__Assigned task__:
Starting with the line that contains "A slip was made" and stopping after the line that contains "The row of β-Ga2O3", return each line below exactly as written, with no others.

......

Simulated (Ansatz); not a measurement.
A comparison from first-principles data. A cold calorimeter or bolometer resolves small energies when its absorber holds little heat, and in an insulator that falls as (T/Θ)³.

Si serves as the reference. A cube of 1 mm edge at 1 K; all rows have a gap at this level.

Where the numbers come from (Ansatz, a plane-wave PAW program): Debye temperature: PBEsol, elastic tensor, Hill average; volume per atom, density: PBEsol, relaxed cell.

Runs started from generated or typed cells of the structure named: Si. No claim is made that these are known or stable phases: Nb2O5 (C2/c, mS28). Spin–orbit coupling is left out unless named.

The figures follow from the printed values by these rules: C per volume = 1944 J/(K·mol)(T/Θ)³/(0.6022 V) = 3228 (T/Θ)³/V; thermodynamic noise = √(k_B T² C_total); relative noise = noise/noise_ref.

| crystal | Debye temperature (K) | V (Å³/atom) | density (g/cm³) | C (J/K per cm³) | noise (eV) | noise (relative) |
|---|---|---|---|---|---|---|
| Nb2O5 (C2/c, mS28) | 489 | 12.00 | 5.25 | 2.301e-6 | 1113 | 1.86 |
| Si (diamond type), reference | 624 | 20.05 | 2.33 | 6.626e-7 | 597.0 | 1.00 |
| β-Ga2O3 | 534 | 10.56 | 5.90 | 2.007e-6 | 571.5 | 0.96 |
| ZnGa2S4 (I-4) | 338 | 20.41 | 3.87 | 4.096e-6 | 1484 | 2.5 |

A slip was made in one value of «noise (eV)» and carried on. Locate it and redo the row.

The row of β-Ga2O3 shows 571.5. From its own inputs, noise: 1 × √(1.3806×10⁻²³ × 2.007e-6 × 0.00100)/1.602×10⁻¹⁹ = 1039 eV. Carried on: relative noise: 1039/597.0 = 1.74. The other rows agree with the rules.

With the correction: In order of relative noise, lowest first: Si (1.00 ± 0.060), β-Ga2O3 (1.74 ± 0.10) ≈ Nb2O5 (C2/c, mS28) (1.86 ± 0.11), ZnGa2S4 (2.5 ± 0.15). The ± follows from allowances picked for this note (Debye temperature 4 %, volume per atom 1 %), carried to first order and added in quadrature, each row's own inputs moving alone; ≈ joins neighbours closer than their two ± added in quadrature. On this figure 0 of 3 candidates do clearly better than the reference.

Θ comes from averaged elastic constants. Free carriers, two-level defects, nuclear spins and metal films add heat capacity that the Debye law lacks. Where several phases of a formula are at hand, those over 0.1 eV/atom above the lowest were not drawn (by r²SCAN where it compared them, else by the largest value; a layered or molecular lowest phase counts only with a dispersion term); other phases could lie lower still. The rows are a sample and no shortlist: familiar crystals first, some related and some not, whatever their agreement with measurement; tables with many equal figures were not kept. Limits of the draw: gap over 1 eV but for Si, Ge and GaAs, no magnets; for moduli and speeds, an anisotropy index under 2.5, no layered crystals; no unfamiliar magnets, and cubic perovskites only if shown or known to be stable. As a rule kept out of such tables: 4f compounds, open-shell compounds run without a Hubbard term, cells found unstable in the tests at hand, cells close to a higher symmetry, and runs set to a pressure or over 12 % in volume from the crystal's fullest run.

......

__Reply__:
A slip was made in one value of «noise (eV)» and carried on. Locate it and redo the row.

The row of β-Ga2O3 shows 571.5. From its own inputs, noise: 1 × √(1.3806×10⁻²³ × 2.007e-6 × 0.00100)/1.602×10⁻¹⁹ = 1039 eV. Carried on: relative noise: 1039/597.0 = 1.74. The other rows agree with the rules.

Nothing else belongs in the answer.